→ **Assignment**
Give back all the data below exactly as it is shown.

→ **Data supplied**
--

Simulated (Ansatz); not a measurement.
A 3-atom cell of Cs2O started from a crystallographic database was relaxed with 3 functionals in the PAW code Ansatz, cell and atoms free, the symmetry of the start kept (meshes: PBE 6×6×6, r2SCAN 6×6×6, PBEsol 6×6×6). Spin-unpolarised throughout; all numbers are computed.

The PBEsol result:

--

→ **Task answer**
Simulated (Ansatz); not a measurement.
A 3-atom cell of Cs2O started from a crystallographic database was relaxed with 3 functionals in the PAW code Ansatz, cell and atoms free, the symmetry of the start kept (meshes: PBE 6×6×6, r2SCAN 6×6×6, PBEsol 6×6×6). Spin-unpolarised throughout; all numbers are computed.

The PBEsol result:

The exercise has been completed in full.